EXTRACTED RECORDS:
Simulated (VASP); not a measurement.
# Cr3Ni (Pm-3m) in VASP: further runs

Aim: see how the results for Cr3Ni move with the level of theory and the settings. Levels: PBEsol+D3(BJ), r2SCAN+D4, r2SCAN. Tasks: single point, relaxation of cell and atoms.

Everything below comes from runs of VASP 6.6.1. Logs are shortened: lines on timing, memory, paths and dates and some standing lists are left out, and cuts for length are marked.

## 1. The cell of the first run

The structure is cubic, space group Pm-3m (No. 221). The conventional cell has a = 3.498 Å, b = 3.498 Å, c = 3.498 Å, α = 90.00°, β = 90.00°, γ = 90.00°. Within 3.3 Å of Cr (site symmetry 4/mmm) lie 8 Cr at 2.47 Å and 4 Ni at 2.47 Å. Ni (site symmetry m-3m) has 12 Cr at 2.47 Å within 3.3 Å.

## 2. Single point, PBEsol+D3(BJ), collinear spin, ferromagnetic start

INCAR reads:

ACTIVITY: What you return must match the entries exactly, word for word.

WRITTEN SOLUTION:
Simulated (VASP); not a measurement.
# Cr3Ni (Pm-3m) in VASP: further runs

Aim: see how the results for Cr3Ni move with the level of theory and the settings. Levels: PBEsol+D3(BJ), r2SCAN+D4, r2SCAN. Tasks: single point, relaxation of cell and atoms.

Everything below comes from runs of VASP 6.6.1. Logs are shortened: lines on timing, memory, paths and dates and some standing lists are left out, and cuts for length are marked.

## 1. The cell of the first run

The structure is cubic, space group Pm-3m (No. 221). The conventional cell has a = 3.498 Å, b = 3.498 Å, c = 3.498 Å, α = 90.00°, β = 90.00°, γ = 90.00°. Within 3.3 Å of Cr (site symmetry 4/mmm) lie 8 Cr at 2.47 Å and 4 Ni at 2.47 Å. Ni (site symmetry m-3m) has 12 Cr at 2.47 Å within 3.3 Å.

## 2. Single point, PBEsol+D3(BJ), collinear spin, ferromagnetic start

INCAR reads:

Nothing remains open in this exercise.